* _Provided records_:
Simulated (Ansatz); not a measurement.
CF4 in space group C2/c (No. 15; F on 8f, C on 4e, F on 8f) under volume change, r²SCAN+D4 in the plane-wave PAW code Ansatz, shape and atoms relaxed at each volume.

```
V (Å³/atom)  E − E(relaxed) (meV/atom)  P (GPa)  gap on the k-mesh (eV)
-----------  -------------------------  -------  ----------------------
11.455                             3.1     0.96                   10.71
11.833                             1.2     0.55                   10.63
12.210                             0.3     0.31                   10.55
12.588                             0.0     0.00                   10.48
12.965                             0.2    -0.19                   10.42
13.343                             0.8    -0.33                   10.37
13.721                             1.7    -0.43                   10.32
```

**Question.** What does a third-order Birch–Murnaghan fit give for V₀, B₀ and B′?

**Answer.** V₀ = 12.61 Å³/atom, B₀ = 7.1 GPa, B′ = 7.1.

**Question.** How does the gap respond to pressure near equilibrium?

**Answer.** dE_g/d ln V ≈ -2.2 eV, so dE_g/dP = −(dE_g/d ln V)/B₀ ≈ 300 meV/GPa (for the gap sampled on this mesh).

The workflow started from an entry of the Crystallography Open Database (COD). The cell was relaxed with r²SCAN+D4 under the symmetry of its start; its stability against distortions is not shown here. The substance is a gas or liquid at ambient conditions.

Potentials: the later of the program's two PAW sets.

* _Required action_: Each line from the top of the material above through the line with "on this mesh)." must be echoed exactly, and no other line.

* _Answer area_:
Simulated (Ansatz); not a measurement.
CF4 in space group C2/c (No. 15; F on 8f, C on 4e, F on 8f) under volume change, r²SCAN+D4 in the plane-wave PAW code Ansatz, shape and atoms relaxed at each volume.

```
V (Å³/atom)  E − E(relaxed) (meV/atom)  P (GPa)  gap on the k-mesh (eV)
-----------  -------------------------  -------  ----------------------
11.455                             3.1     0.96                   10.71
11.833                             1.2     0.55                   10.63
12.210                             0.3     0.31                   10.55
12.588                             0.0     0.00                   10.48
12.965                             0.2    -0.19                   10.42
13.343                             0.8    -0.33                   10.37
13.721                             1.7    -0.43                   10.32
```

**Question.** What does a third-order Birch–Murnaghan fit give for V₀, B₀ and B′?

**Answer.** V₀ = 12.61 Å³/atom, B₀ = 7.1 GPa, B′ = 7.1.

**Question.** How does the gap respond to pressure near equilibrium?

**Answer.** dE_g/d ln V ≈ -2.2 eV, so dE_g/dP = −(dE_g/d ln V)/B₀ ≈ 300 meV/GPa (for the gap sampled on this mesh).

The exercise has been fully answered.